··········
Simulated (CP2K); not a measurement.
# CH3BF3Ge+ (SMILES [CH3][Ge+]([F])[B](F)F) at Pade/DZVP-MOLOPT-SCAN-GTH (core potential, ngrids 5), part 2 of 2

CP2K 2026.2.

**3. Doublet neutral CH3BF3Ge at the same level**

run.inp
··········

WORK TASK :: Everything starting at the line containing "# CH3BF3Ge+ (SMILES" and ending at the line containing "the same level**" in the records above should be repeated exactly, and only that.

RESPONSE ::
# CH3BF3Ge+ (SMILES [CH3][Ge+]([F])[B](F)F) at Pade/DZVP-MOLOPT-SCAN-GTH (core potential, ngrids 5), part 2 of 2

CP2K 2026.2.

**3. Doublet neutral CH3BF3Ge at the same level**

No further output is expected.